#### EXERCISE
The required output is the exact run of lines below that opens at the line with "Spectrum and numbered" and closes at the line with "Which ²⁹Si nuclei".

#### DATA EXTRACTS
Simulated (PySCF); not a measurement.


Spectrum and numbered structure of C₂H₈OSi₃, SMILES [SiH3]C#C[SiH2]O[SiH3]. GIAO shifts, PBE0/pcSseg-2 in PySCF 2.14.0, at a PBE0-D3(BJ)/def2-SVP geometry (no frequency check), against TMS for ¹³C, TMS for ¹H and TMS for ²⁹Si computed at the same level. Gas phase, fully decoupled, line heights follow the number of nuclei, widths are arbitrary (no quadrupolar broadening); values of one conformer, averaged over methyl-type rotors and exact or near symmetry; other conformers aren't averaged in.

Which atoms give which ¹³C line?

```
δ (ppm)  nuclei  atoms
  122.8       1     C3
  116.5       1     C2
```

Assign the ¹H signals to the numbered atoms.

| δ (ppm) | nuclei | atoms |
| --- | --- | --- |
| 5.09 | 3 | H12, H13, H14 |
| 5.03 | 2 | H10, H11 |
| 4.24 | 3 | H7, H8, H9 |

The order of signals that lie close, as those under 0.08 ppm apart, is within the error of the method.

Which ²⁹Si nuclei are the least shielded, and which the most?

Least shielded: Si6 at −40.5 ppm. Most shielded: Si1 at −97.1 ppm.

#### WRITTEN RESPONSE
Spectrum and numbered structure of C₂H₈OSi₃, SMILES [SiH3]C#C[SiH2]O[SiH3]. GIAO shifts, PBE0/pcSseg-2 in PySCF 2.14.0, at a PBE0-D3(BJ)/def2-SVP geometry (no frequency check), against TMS for ¹³C, TMS for ¹H and TMS for ²⁹Si computed at the same level. Gas phase, fully decoupled, line heights follow the number of nuclei, widths are arbitrary (no quadrupolar broadening); values of one conformer, averaged over methyl-type rotors and exact or near symmetry; other conformers aren't averaged in.

Which atoms give which ¹³C line?

```
δ (ppm)  nuclei  atoms
  122.8       1     C3
  116.5       1     C2
```

Assign the ¹H signals to the numbered atoms.

| δ (ppm) | nuclei | atoms |
| --- | --- | --- |
| 5.09 | 3 | H12, H13, H14 |
| 5.03 | 2 | H10, H11 |
| 4.24 | 3 | H7, H8, H9 |

The order of signals that lie close, as those under 0.08 ppm apart, is within the error of the method.

Which ²⁹Si nuclei are the least shielded, and which the most?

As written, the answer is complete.